== ASSIGNED TASK ==
Each line from the opening of the records that follow to the line with "Numbers of over" needs to be written out exactly. Add nothing.

Start of PROVIDED INFORMATION

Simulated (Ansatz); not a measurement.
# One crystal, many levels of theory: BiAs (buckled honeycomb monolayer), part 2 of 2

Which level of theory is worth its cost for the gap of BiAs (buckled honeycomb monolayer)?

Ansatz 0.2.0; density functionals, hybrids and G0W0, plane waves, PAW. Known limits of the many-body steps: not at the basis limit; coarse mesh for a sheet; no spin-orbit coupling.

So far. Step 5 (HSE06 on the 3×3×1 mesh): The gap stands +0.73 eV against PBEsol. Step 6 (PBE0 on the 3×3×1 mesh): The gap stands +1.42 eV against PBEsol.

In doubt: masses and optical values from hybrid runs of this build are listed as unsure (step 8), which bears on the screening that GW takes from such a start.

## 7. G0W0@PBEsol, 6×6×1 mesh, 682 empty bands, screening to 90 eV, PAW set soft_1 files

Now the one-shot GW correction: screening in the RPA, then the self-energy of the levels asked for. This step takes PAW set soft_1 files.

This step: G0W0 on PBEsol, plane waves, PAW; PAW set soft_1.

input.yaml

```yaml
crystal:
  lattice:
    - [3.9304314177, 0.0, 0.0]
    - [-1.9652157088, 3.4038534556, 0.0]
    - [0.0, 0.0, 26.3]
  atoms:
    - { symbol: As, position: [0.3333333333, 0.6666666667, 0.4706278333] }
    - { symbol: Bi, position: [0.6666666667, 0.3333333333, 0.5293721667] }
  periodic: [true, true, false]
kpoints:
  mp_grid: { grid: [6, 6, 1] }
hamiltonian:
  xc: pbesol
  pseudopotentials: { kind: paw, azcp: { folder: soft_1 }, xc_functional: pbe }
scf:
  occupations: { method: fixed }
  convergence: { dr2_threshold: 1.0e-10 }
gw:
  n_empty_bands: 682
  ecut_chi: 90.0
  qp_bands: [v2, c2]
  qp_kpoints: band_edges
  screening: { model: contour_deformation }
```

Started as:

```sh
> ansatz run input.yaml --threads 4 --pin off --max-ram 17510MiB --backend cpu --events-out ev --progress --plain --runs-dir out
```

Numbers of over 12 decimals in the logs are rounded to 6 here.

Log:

End of PROVIDED INFORMATION

== WRITTEN ANSWER ==
Simulated (Ansatz); not a measurement.
# One crystal, many levels of theory: BiAs (buckled honeycomb monolayer), part 2 of 2

Which level of theory is worth its cost for the gap of BiAs (buckled honeycomb monolayer)?

Ansatz 0.2.0; density functionals, hybrids and G0W0, plane waves, PAW. Known limits of the many-body steps: not at the basis limit; coarse mesh for a sheet; no spin-orbit coupling.

So far. Step 5 (HSE06 on the 3×3×1 mesh): The gap stands +0.73 eV against PBEsol. Step 6 (PBE0 on the 3×3×1 mesh): The gap stands +1.42 eV against PBEsol.

In doubt: masses and optical values from hybrid runs of this build are listed as unsure (step 8), which bears on the screening that GW takes from such a start.

## 7. G0W0@PBEsol, 6×6×1 mesh, 682 empty bands, screening to 90 eV, PAW set soft_1 files

Now the one-shot GW correction: screening in the RPA, then the self-energy of the levels asked for. This step takes PAW set soft_1 files.

This step: G0W0 on PBEsol, plane waves, PAW; PAW set soft_1.

input.yaml

```yaml
crystal:
  lattice:
    - [3.9304314177, 0.0, 0.0]
    - [-1.9652157088, 3.4038534556, 0.0]
    - [0.0, 0.0, 26.3]
  atoms:
    - { symbol: As, position: [0.3333333333, 0.6666666667, 0.4706278333] }
    - { symbol: Bi, position: [0.6666666667, 0.3333333333, 0.5293721667] }
  periodic: [true, true, false]
kpoints:
  mp_grid: { grid: [6, 6, 1] }
hamiltonian:
  xc: pbesol
  pseudopotentials: { kind: paw, azcp: { folder: soft_1 }, xc_functional: pbe }
scf:
  occupations: { method: fixed }
  convergence: { dr2_threshold: 1.0e-10 }
gw:
  n_empty_bands: 682
  ecut_chi: 90.0
  qp_bands: [v2, c2]
  qp_kpoints: band_edges
  screening: { model: contour_deformation }
```

Started as:

```sh
> ansatz run input.yaml --threads 4 --pin off --max-ram 17510MiB --backend cpu --events-out ev --progress --plain --runs-dir out
```

Numbers of over 12 decimals in the logs are rounded to 6 here.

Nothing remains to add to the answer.